### Available data
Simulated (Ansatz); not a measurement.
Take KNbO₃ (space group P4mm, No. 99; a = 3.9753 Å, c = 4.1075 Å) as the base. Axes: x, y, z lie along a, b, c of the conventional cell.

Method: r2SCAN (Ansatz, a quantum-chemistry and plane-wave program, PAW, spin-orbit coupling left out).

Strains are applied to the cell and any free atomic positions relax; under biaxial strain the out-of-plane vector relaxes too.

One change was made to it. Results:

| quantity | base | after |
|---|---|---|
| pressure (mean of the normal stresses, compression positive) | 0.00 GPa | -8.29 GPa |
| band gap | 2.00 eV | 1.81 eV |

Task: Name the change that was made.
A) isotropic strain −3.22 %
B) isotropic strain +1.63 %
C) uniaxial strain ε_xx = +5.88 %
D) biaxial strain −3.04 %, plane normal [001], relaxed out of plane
######

Work task: Everything from the first line above up to and including the line that contains "Method: r2SCAN (Ansatz, a" should be printed exactly; please print only that.

Response area:
Simulated (Ansatz); not a measurement.
Take KNbO₃ (space group P4mm, No. 99; a = 3.9753 Å, c = 4.1075 Å) as the base. Axes: x, y, z lie along a, b, c of the conventional cell.

Method: r2SCAN (Ansatz, a quantum-chemistry and plane-wave program, PAW, spin-orbit coupling left out).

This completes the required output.